__TASK ITEM__: Please output the data below exactly as given, starting at its first line and stopping after the line that contains "Ansatz 0.2.0; DFT".

*** Opening of GIVEN RECORDS ***
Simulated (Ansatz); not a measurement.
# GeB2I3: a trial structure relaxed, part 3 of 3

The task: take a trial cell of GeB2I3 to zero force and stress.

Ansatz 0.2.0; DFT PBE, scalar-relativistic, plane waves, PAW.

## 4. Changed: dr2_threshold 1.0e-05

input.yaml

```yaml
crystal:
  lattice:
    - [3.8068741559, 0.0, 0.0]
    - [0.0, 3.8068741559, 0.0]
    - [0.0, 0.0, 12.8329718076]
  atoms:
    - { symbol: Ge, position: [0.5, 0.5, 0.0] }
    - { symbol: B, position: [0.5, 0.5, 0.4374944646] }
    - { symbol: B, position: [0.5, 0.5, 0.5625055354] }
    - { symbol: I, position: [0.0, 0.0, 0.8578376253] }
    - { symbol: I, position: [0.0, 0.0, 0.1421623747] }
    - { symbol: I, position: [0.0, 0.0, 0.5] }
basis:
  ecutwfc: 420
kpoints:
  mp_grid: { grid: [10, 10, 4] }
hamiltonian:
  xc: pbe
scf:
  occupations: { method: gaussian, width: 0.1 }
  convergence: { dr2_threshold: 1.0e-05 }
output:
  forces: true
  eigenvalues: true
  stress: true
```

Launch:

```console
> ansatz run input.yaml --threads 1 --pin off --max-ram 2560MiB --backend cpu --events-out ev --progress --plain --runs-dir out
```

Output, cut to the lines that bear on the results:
*** Close of GIVEN RECORDS ***

__EXPECTED ANSWER__:
Simulated (Ansatz); not a measurement.
# GeB2I3: a trial structure relaxed, part 3 of 3

The task: take a trial cell of GeB2I3 to zero force and stress.

Ansatz 0.2.0; DFT PBE, scalar-relativistic, plane waves, PAW.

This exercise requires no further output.